◆ Work order: The entries below are to be reproduced in full, exactly as written.

◆ Record excerpts:
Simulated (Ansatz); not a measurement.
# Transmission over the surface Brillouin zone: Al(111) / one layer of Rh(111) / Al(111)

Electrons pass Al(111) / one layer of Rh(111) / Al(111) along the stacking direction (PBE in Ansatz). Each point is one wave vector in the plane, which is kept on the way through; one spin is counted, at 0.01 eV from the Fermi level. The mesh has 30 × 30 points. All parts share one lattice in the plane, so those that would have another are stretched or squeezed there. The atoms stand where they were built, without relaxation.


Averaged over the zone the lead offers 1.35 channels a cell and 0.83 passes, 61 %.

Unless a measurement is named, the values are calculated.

◆ Written answer:
Simulated (Ansatz); not a measurement.
# Transmission over the surface Brillouin zone: Al(111) / one layer of Rh(111) / Al(111)

Electrons pass Al(111) / one layer of Rh(111) / Al(111) along the stacking direction (PBE in Ansatz). Each point is one wave vector in the plane, which is kept on the way through; one spin is counted, at 0.01 eV from the Fermi level. The mesh has 30 × 30 points. All parts share one lattice in the plane, so those that would have another are stretched or squeezed there. The atoms stand where they were built, without relaxation.


Averaged over the zone the lead offers 1.35 channels a cell and 0.83 passes, 61 %.

Unless a measurement is named, the values are calculated.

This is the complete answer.